Activity:
From the first line to the last, output the material exactly.

Record set Block Start
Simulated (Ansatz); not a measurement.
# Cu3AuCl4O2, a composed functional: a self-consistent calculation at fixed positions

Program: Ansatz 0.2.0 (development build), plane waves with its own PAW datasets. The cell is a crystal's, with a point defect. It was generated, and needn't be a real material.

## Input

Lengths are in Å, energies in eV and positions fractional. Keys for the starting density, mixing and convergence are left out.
Record set Block End

Exercise output:
Simulated (Ansatz); not a measurement.
# Cu3AuCl4O2, a composed functional: a self-consistent calculation at fixed positions

Program: Ansatz 0.2.0 (development build), plane waves with its own PAW datasets. The cell is a crystal's, with a point defect. It was generated, and needn't be a real material.

## Input

Lengths are in Å, energies in eV and positions fractional. Keys for the starting density, mixing and convergence are left out.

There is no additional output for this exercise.